The whole of the material needs to be repeated exactly, line for line.

*** Opening Given data ***
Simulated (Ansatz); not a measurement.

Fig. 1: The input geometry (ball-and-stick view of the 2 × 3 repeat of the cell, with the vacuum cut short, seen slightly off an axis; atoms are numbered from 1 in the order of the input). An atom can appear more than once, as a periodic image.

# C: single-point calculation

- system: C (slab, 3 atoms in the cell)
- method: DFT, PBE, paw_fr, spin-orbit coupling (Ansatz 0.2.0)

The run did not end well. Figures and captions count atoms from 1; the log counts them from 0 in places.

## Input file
*** Closing Given data ***

-- Written solution --
Simulated (Ansatz); not a measurement.

Fig. 1: The input geometry (ball-and-stick view of the 2 × 3 repeat of the cell, with the vacuum cut short, seen slightly off an axis; atoms are numbered from 1 in the order of the input). An atom can appear more than once, as a periodic image.

# C: single-point calculation

- system: C (slab, 3 atoms in the cell)
- method: DFT, PBE, paw_fr, spin-orbit coupling (Ansatz 0.2.0)

The run did not end well. Figures and captions count atoms from 1; the log counts them from 0 in places.

## Input file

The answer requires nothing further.